• Source material:
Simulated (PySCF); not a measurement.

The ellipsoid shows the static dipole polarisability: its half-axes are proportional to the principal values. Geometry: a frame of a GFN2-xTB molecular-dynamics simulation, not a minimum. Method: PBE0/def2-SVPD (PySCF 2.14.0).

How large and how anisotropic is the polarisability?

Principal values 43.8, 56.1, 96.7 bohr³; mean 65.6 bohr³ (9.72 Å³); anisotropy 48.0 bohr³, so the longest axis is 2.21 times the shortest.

• Task item: The whole listing above, restated word for word, is the required answer.

• Expected answer:
Simulated (PySCF); not a measurement.

The ellipsoid shows the static dipole polarisability: its half-axes are proportional to the principal values. Geometry: a frame of a GFN2-xTB molecular-dynamics simulation, not a minimum. Method: PBE0/def2-SVPD (PySCF 2.14.0).

How large and how anisotropic is the polarisability?

Principal values 43.8, 56.1, 96.7 bohr³; mean 65.6 bohr³ (9.72 Å³); anisotropy 48.0 bohr³, so the longest axis is 2.21 times the shortest.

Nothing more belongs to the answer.